▶
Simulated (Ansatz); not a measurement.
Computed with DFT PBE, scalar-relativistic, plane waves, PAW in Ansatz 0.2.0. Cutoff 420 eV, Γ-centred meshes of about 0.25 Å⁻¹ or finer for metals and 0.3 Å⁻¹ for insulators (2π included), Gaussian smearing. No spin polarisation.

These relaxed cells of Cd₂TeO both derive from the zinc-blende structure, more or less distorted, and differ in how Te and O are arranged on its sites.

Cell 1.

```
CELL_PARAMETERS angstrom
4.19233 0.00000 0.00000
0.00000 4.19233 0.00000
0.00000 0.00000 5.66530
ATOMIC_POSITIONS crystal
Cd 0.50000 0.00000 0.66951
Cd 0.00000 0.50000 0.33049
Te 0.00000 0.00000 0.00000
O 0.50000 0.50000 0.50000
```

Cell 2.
◀

Assignment - A faithful copy of the whole listing is needed.

Written response -
Simulated (Ansatz); not a measurement.
Computed with DFT PBE, scalar-relativistic, plane waves, PAW in Ansatz 0.2.0. Cutoff 420 eV, Γ-centred meshes of about 0.25 Å⁻¹ or finer for metals and 0.3 Å⁻¹ for insulators (2π included), Gaussian smearing. No spin polarisation.

These relaxed cells of Cd₂TeO both derive from the zinc-blende structure, more or less distorted, and differ in how Te and O are arranged on its sites.

Cell 1.

```
CELL_PARAMETERS angstrom
4.19233 0.00000 0.00000
0.00000 4.19233 0.00000
0.00000 0.00000 5.66530
ATOMIC_POSITIONS crystal
Cd 0.50000 0.00000 0.66951
Cd 0.00000 0.50000 0.33049
Te 0.00000 0.00000 0.00000
O 0.50000 0.50000 0.50000
```

Cell 2.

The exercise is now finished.